■ Activity: The response should consist of the records that follow, repeated exactly.

■ Information provided:
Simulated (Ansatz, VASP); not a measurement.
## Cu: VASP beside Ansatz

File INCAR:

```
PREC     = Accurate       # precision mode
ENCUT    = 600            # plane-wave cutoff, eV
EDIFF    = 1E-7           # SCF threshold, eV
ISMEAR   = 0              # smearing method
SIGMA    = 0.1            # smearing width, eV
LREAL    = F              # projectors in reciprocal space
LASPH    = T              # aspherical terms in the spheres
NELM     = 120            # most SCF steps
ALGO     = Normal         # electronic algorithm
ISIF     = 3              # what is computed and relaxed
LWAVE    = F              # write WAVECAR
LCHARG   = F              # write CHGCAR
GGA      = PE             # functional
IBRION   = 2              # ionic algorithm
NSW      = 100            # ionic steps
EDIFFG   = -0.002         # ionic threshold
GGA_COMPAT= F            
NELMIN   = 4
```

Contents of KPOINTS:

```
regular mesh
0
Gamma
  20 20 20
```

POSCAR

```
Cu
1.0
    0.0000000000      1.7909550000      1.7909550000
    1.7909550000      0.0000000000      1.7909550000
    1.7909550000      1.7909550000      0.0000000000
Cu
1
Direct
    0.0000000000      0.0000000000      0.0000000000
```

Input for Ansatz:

■ Task answer:
Simulated (Ansatz, VASP); not a measurement.
## Cu: VASP beside Ansatz

File INCAR:

```
PREC     = Accurate       # precision mode
ENCUT    = 600            # plane-wave cutoff, eV
EDIFF    = 1E-7           # SCF threshold, eV
ISMEAR   = 0              # smearing method
SIGMA    = 0.1            # smearing width, eV
LREAL    = F              # projectors in reciprocal space
LASPH    = T              # aspherical terms in the spheres
NELM     = 120            # most SCF steps
ALGO     = Normal         # electronic algorithm
ISIF     = 3              # what is computed and relaxed
LWAVE    = F              # write WAVECAR
LCHARG   = F              # write CHGCAR
GGA      = PE             # functional
IBRION   = 2              # ionic algorithm
NSW      = 100            # ionic steps
EDIFFG   = -0.002         # ionic threshold
GGA_COMPAT= F            
NELMIN   = 4
```

Contents of KPOINTS:

```
regular mesh
0
Gamma
  20 20 20
```

POSCAR

```
Cu
1.0
    0.0000000000      1.7909550000      1.7909550000
    1.7909550000      0.0000000000      1.7909550000
    1.7909550000      1.7909550000      0.0000000000
Cu
1
Direct
    0.0000000000      0.0000000000      0.0000000000
```

Input for Ansatz:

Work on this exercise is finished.